======
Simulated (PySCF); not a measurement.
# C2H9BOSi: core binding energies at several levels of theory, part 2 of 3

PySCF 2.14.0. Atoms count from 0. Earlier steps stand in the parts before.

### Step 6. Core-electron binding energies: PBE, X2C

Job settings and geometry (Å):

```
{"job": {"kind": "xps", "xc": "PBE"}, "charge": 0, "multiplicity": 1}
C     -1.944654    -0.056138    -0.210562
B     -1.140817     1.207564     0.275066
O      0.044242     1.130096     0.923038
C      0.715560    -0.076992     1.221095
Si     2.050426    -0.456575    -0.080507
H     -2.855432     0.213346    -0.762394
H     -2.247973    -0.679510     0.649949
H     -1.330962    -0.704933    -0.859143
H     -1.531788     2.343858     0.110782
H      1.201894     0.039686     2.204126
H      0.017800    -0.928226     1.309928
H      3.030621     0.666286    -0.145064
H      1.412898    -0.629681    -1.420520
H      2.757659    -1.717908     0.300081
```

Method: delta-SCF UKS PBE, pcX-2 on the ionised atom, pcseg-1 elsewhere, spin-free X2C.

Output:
======

ASSIGNMENT: Working from the records above, write out verbatim only the lines from the line containing "### Step 6." through the line containing "Method: delta-SCF UKS".

TASK OUTPUT:
### Step 6. Core-electron binding energies: PBE, X2C

Job settings and geometry (Å):

```
{"job": {"kind": "xps", "xc": "PBE"}, "charge": 0, "multiplicity": 1}
C     -1.944654    -0.056138    -0.210562
B     -1.140817     1.207564     0.275066
O      0.044242     1.130096     0.923038
C      0.715560    -0.076992     1.221095
Si     2.050426    -0.456575    -0.080507
H     -2.855432     0.213346    -0.762394
H     -2.247973    -0.679510     0.649949
H     -1.330962    -0.704933    -0.859143
H     -1.531788     2.343858     0.110782
H      1.201894     0.039686     2.204126
H      0.017800    -0.928226     1.309928
H      3.030621     0.666286    -0.145064
H      1.412898    -0.629681    -1.420520
H      2.757659    -1.717908     0.300081
```

Method: delta-SCF UKS PBE, pcX-2 on the ionised atom, pcseg-1 elsewhere, spin-free X2C.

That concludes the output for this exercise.